• **PROVIDED RECORDS**
%%

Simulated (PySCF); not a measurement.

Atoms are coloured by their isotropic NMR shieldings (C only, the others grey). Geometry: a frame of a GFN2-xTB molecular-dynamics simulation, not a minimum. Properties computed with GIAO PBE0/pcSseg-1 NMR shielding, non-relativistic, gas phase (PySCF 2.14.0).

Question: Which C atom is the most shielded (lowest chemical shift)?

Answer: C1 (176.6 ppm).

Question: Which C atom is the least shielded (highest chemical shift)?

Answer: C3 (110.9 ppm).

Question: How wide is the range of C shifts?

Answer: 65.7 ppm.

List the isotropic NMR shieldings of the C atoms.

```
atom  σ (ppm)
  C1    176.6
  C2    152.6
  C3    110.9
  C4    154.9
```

%%

• **REQUIREMENT**
Give back the full listing exactly as it stands above.

• **TASK SOLUTION**
Simulated (PySCF); not a measurement.

Atoms are coloured by their isotropic NMR shieldings (C only, the others grey). Geometry: a frame of a GFN2-xTB molecular-dynamics simulation, not a minimum. Properties computed with GIAO PBE0/pcSseg-1 NMR shielding, non-relativistic, gas phase (PySCF 2.14.0).

Question: Which C atom is the most shielded (lowest chemical shift)?

Answer: C1 (176.6 ppm).

Question: Which C atom is the least shielded (highest chemical shift)?

Answer: C3 (110.9 ppm).

Question: How wide is the range of C shifts?

Answer: 65.7 ppm.

List the isotropic NMR shieldings of the C atoms.

```
atom  σ (ppm)
  C1    176.6
  C2    152.6
  C3    110.9
  C4    154.9
```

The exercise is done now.